* **Action item**
Return, exactly as written, every line from the first line of the data below through the line that contains "### What changed between the two?".

* **Data to examine**
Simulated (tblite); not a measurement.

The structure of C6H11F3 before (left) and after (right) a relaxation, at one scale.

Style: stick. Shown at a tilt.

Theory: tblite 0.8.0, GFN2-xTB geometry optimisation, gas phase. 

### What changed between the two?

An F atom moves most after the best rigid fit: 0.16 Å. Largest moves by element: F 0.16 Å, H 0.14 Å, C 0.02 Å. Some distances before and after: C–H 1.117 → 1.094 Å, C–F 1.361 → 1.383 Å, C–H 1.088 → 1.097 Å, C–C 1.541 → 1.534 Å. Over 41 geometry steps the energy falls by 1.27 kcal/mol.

* **Answer section**
Simulated (tblite); not a measurement.

The structure of C6H11F3 before (left) and after (right) a relaxation, at one scale.

Style: stick. Shown at a tilt.

Theory: tblite 0.8.0, GFN2-xTB geometry optimisation, gas phase. 

### What changed between the two?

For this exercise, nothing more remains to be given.